_Activity:_
Transcribe the listing from its top line through the line with "The end of the". Keep it exact, both ends included, and add nothing.

_Excerpted data:_
■ ■ ■ ■ ■

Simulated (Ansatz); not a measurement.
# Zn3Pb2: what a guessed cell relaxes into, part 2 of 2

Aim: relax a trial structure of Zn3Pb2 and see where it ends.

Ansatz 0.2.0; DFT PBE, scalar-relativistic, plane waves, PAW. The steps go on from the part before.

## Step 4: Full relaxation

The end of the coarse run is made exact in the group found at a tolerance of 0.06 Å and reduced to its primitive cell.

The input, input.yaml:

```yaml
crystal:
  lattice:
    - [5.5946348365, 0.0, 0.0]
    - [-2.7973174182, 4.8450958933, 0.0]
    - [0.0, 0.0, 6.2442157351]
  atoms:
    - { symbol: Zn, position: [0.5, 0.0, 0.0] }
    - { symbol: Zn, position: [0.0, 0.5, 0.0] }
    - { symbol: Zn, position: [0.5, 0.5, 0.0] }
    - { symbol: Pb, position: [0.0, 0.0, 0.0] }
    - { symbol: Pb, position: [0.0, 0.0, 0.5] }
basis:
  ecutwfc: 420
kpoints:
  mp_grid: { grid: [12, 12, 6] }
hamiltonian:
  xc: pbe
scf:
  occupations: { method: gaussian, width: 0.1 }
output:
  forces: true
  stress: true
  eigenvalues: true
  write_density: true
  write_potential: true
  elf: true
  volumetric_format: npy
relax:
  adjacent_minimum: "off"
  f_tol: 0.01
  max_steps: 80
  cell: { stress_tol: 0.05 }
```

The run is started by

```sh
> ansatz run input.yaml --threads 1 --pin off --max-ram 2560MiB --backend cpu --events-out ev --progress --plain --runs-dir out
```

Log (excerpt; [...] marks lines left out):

■ ■ ■ ■ ■

_Exercise solution:_
Simulated (Ansatz); not a measurement.
# Zn3Pb2: what a guessed cell relaxes into, part 2 of 2

Aim: relax a trial structure of Zn3Pb2 and see where it ends.

Ansatz 0.2.0; DFT PBE, scalar-relativistic, plane waves, PAW. The steps go on from the part before.

## Step 4: Full relaxation

The end of the coarse run is made exact in the group found at a tolerance of 0.06 Å and reduced to its primitive cell.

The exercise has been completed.